EXCERPTED DATA -
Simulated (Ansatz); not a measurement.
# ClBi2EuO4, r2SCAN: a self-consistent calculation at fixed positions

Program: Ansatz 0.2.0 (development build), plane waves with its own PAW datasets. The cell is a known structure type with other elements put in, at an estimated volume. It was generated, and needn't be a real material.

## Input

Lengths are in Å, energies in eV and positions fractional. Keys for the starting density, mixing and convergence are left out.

ASSIGNED TASK - Could you transcribe all of the data exactly as it is given?

RESPONSE AREA -
Simulated (Ansatz); not a measurement.
# ClBi2EuO4, r2SCAN: a self-consistent calculation at fixed positions

Program: Ansatz 0.2.0 (development build), plane waves with its own PAW datasets. The cell is a known structure type with other elements put in, at an estimated volume. It was generated, and needn't be a real material.

## Input

Lengths are in Å, energies in eV and positions fractional. Keys for the starting density, mixing and convergence are left out.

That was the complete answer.